** Exercise **
The response is to be the full listing, set down exactly.

** Supplied data **
# # #

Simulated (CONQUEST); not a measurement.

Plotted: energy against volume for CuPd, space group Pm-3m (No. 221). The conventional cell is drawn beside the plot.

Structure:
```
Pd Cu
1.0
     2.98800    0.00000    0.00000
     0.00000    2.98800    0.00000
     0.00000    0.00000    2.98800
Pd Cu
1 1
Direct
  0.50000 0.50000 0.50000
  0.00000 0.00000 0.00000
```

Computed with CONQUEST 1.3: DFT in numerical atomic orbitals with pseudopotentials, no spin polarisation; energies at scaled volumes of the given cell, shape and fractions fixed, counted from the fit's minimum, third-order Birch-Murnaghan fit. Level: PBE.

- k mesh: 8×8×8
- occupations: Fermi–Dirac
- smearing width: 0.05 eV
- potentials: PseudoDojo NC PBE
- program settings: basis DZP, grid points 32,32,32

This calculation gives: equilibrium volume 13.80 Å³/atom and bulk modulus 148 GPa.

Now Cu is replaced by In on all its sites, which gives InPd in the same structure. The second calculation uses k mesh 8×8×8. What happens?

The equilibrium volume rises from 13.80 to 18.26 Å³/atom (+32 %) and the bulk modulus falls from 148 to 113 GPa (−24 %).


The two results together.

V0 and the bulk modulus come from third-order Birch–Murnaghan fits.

# # #

** Written reply **
Simulated (CONQUEST); not a measurement.

Plotted: energy against volume for CuPd, space group Pm-3m (No. 221). The conventional cell is drawn beside the plot.

Structure:
```
Pd Cu
1.0
     2.98800    0.00000    0.00000
     0.00000    2.98800    0.00000
     0.00000    0.00000    2.98800
Pd Cu
1 1
Direct
  0.50000 0.50000 0.50000
  0.00000 0.00000 0.00000
```

Computed with CONQUEST 1.3: DFT in numerical atomic orbitals with pseudopotentials, no spin polarisation; energies at scaled volumes of the given cell, shape and fractions fixed, counted from the fit's minimum, third-order Birch-Murnaghan fit. Level: PBE.

- k mesh: 8×8×8
- occupations: Fermi–Dirac
- smearing width: 0.05 eV
- potentials: PseudoDojo NC PBE
- program settings: basis DZP, grid points 32,32,32

This calculation gives: equilibrium volume 13.80 Å³/atom and bulk modulus 148 GPa.

Now Cu is replaced by In on all its sites, which gives InPd in the same structure. The second calculation uses k mesh 8×8×8. What happens?

The equilibrium volume rises from 13.80 to 18.26 Å³/atom (+32 %) and the bulk modulus falls from 148 to 113 GPa (−24 %).


The two results together.

V0 and the bulk modulus come from third-order Birch–Murnaghan fits.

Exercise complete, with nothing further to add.